+ + + + + + +

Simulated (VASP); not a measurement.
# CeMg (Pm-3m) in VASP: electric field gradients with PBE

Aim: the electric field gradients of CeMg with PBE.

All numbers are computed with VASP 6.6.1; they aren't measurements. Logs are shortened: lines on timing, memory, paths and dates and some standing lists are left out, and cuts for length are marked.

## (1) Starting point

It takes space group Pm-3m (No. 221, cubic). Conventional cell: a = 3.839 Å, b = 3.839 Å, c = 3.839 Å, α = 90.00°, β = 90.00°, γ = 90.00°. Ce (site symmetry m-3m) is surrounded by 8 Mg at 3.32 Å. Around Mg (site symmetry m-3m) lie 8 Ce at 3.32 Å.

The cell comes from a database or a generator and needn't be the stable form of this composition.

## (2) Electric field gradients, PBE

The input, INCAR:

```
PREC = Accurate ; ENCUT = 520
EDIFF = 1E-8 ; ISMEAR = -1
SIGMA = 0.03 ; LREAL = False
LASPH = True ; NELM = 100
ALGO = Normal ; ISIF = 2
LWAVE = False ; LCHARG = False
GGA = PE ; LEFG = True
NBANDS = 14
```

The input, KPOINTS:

+ + + + + + +

#### Assigned task
Exact reproduction of the whole material is the required answer.

#### Worked solution
Simulated (VASP); not a measurement.
# CeMg (Pm-3m) in VASP: electric field gradients with PBE

Aim: the electric field gradients of CeMg with PBE.

All numbers are computed with VASP 6.6.1; they aren't measurements. Logs are shortened: lines on timing, memory, paths and dates and some standing lists are left out, and cuts for length are marked.

## (1) Starting point

It takes space group Pm-3m (No. 221, cubic). Conventional cell: a = 3.839 Å, b = 3.839 Å, c = 3.839 Å, α = 90.00°, β = 90.00°, γ = 90.00°. Ce (site symmetry m-3m) is surrounded by 8 Mg at 3.32 Å. Around Mg (site symmetry m-3m) lie 8 Ce at 3.32 Å.

The cell comes from a database or a generator and needn't be the stable form of this composition.

## (2) Electric field gradients, PBE

The input, INCAR:

```
PREC = Accurate ; ENCUT = 520
EDIFF = 1E-8 ; ISMEAR = -1
SIGMA = 0.03 ; LREAL = False
LASPH = True ; NELM = 100
ALGO = Normal ; ISIF = 2
LWAVE = False ; LCHARG = False
GGA = PE ; LEFG = True
NBANDS = 14
```

The input, KPOINTS:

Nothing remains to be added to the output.